> EXERCISE
Copy out each line below exactly as it appears.

> DATA FOR REVIEW
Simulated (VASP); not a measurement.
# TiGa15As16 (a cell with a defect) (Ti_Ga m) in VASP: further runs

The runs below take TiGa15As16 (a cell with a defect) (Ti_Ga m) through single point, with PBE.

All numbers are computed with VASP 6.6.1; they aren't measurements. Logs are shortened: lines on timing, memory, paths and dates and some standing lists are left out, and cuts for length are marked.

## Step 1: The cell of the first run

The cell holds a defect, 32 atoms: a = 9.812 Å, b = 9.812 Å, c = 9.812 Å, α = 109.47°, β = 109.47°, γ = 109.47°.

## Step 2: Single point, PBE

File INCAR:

> EXERCISE OUTPUT
Simulated (VASP); not a measurement.
# TiGa15As16 (a cell with a defect) (Ti_Ga m) in VASP: further runs

The runs below take TiGa15As16 (a cell with a defect) (Ti_Ga m) through single point, with PBE.

All numbers are computed with VASP 6.6.1; they aren't measurements. Logs are shortened: lines on timing, memory, paths and dates and some standing lists are left out, and cuts for length are marked.

## Step 1: The cell of the first run

The cell holds a defect, 32 atoms: a = 9.812 Å, b = 9.812 Å, c = 9.812 Å, α = 109.47°, β = 109.47°, γ = 109.47°.

## Step 2: Single point, PBE

File INCAR:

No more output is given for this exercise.